___ DATA RECORDS

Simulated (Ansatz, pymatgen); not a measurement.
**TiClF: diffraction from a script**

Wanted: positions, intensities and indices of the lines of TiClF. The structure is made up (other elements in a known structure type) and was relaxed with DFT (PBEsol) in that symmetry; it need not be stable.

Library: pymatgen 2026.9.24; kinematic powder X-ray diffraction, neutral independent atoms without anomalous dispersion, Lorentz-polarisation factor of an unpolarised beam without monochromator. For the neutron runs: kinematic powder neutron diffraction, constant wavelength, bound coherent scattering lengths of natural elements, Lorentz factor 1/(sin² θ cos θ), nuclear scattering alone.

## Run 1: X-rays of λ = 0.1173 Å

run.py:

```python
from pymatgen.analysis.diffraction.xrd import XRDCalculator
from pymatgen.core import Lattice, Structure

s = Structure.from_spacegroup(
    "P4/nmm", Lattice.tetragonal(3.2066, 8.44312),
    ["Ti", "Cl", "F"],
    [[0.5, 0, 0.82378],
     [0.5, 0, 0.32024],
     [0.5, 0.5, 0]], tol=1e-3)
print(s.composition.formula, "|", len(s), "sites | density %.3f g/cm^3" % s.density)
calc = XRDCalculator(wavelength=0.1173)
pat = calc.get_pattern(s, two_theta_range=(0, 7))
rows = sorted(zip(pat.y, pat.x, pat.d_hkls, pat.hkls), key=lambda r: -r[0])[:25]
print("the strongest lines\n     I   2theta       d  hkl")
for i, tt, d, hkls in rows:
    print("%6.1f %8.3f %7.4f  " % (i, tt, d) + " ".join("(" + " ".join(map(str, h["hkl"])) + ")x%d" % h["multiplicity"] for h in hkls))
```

______

BRIEF -
Retyping the whole listing exactly is the task here.

YOUR SOLUTION -
Simulated (Ansatz, pymatgen); not a measurement.
**TiClF: diffraction from a script**

Wanted: positions, intensities and indices of the lines of TiClF. The structure is made up (other elements in a known structure type) and was relaxed with DFT (PBEsol) in that symmetry; it need not be stable.

Library: pymatgen 2026.9.24; kinematic powder X-ray diffraction, neutral independent atoms without anomalous dispersion, Lorentz-polarisation factor of an unpolarised beam without monochromator. For the neutron runs: kinematic powder neutron diffraction, constant wavelength, bound coherent scattering lengths of natural elements, Lorentz factor 1/(sin² θ cos θ), nuclear scattering alone.

## Run 1: X-rays of λ = 0.1173 Å

run.py:

```python
from pymatgen.analysis.diffraction.xrd import XRDCalculator
from pymatgen.core import Lattice, Structure

s = Structure.from_spacegroup(
    "P4/nmm", Lattice.tetragonal(3.2066, 8.44312),
    ["Ti", "Cl", "F"],
    [[0.5, 0, 0.82378],
     [0.5, 0, 0.32024],
     [0.5, 0.5, 0]], tol=1e-3)
print(s.composition.formula, "|", len(s), "sites | density %.3f g/cm^3" % s.density)
calc = XRDCalculator(wavelength=0.1173)
pat = calc.get_pattern(s, two_theta_range=(0, 7))
rows = sorted(zip(pat.y, pat.x, pat.d_hkls, pat.hkls), key=lambda r: -r[0])[:25]
print("the strongest lines\n     I   2theta       d  hkl")
for i, tt, d, hkls in rows:
    print("%6.1f %8.3f %7.4f  " % (i, tt, d) + " ".join("(" + " ".join(map(str, h["hkl"])) + ")x%d" % h["multiplicity"] for h in hkls))
```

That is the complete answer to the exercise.